- [Task item] Taking the first line of the listing as the start and the line containing "Level of theory: LDA, PAW, 420" as the end, reproduce everything in between exactly, both ends included.

- [Material supplied]
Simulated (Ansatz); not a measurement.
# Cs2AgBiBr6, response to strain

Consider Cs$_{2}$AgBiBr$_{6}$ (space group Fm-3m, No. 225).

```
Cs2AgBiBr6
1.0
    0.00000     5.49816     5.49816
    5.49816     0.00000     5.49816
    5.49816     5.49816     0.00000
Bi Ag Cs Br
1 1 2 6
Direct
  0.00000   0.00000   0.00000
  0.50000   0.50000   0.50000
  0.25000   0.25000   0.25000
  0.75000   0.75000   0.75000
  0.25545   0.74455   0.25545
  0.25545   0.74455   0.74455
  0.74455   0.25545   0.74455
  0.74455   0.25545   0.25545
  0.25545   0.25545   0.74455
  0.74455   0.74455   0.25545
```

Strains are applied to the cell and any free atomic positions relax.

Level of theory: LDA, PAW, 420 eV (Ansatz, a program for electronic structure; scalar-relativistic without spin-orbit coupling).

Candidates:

- [Response]
Simulated (Ansatz); not a measurement.
# Cs2AgBiBr6, response to strain

Consider Cs$_{2}$AgBiBr$_{6}$ (space group Fm-3m, No. 225).

```
Cs2AgBiBr6
1.0
    0.00000     5.49816     5.49816
    5.49816     0.00000     5.49816
    5.49816     5.49816     0.00000
Bi Ag Cs Br
1 1 2 6
Direct
  0.00000   0.00000   0.00000
  0.50000   0.50000   0.50000
  0.25000   0.25000   0.25000
  0.75000   0.75000   0.75000
  0.25545   0.74455   0.25545
  0.25545   0.74455   0.74455
  0.74455   0.25545   0.74455
  0.74455   0.25545   0.25545
  0.25545   0.25545   0.74455
  0.74455   0.74455   0.25545
```

Strains are applied to the cell and any free atomic positions relax.

Level of theory: LDA, PAW, 420 eV (Ansatz, a program for electronic structure; scalar-relativistic without spin-orbit coupling).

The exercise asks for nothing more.